Repeat word for word every line of the data below, from the first through the line containing "Aim: the structure, spin", and stop there.

• • • • •

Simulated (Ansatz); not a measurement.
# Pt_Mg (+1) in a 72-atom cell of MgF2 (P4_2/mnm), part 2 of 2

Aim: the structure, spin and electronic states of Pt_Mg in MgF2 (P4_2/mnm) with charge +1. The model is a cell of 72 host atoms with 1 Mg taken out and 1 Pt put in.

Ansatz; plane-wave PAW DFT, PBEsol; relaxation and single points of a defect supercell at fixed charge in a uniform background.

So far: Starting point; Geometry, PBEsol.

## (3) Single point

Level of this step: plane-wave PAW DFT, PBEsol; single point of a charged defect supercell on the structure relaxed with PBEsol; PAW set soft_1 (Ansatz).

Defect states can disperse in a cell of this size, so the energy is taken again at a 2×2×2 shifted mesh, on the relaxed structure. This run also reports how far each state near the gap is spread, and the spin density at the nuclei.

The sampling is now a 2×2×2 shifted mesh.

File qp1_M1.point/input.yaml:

• • • • •

WRITTEN RESPONSE:
Simulated (Ansatz); not a measurement.
# Pt_Mg (+1) in a 72-atom cell of MgF2 (P4_2/mnm), part 2 of 2

Aim: the structure, spin and electronic states of Pt_Mg in MgF2 (P4_2/mnm) with charge +1. The model is a cell of 72 host atoms with 1 Mg taken out and 1 Pt put in.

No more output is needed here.